<<<<

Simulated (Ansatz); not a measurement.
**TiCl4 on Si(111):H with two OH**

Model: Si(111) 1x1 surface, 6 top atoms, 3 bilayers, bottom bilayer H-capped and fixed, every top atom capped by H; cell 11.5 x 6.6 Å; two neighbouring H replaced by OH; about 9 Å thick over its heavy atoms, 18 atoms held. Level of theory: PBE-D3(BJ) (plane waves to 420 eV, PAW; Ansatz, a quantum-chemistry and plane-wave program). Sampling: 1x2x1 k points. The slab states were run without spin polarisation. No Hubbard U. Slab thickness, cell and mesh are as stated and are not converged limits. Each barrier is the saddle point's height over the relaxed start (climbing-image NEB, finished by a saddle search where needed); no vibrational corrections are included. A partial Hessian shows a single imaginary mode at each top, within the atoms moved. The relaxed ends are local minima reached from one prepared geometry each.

>>>>

Work request – Beginning at the top of the data, please return every line until and including the line containing "with two OH**", copied exactly, and nothing past it.

Answer section –
Simulated (Ansatz); not a measurement.
**TiCl4 on Si(111):H with two OH**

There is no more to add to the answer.